- _Supplied entries_:
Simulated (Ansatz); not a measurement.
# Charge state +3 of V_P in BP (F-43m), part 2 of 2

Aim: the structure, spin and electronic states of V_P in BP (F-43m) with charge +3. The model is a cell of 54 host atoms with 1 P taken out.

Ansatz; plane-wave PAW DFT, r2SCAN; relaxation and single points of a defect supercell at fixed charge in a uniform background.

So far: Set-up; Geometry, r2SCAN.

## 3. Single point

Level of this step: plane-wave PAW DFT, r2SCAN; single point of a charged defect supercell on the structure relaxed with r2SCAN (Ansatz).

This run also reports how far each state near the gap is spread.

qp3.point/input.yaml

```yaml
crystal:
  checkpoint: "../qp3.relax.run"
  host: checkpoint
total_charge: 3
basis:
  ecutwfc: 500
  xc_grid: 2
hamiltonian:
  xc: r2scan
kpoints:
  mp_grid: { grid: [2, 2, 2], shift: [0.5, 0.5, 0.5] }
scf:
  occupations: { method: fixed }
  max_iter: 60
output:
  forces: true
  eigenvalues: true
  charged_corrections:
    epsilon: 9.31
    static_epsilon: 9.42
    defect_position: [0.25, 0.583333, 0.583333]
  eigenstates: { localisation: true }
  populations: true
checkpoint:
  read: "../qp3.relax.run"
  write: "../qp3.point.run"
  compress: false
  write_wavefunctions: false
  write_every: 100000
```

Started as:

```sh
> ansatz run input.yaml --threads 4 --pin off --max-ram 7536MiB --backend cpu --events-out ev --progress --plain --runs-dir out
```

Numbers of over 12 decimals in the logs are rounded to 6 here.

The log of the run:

- _Work task_: Each line above needs to be returned exactly as it is.

- _Answer box_:
Simulated (Ansatz); not a measurement.
# Charge state +3 of V_P in BP (F-43m), part 2 of 2

Aim: the structure, spin and electronic states of V_P in BP (F-43m) with charge +3. The model is a cell of 54 host atoms with 1 P taken out.

Ansatz; plane-wave PAW DFT, r2SCAN; relaxation and single points of a defect supercell at fixed charge in a uniform background.

So far: Set-up; Geometry, r2SCAN.

## 3. Single point

Level of this step: plane-wave PAW DFT, r2SCAN; single point of a charged defect supercell on the structure relaxed with r2SCAN (Ansatz).

This run also reports how far each state near the gap is spread.

qp3.point/input.yaml

```yaml
crystal:
  checkpoint: "../qp3.relax.run"
  host: checkpoint
total_charge: 3
basis:
  ecutwfc: 500
  xc_grid: 2
hamiltonian:
  xc: r2scan
kpoints:
  mp_grid: { grid: [2, 2, 2], shift: [0.5, 0.5, 0.5] }
scf:
  occupations: { method: fixed }
  max_iter: 60
output:
  forces: true
  eigenvalues: true
  charged_corrections:
    epsilon: 9.31
    static_epsilon: 9.42
    defect_position: [0.25, 0.583333, 0.583333]
  eigenstates: { localisation: true }
  populations: true
checkpoint:
  read: "../qp3.relax.run"
  write: "../qp3.point.run"
  compress: false
  write_wavefunctions: false
  write_every: 100000
```

Started as:

```sh
> ansatz run input.yaml --threads 4 --pin off --max-ram 7536MiB --backend cpu --events-out ev --progress --plain --runs-dir out
```

Numbers of over 12 decimals in the logs are rounded to 6 here.

The log of the run:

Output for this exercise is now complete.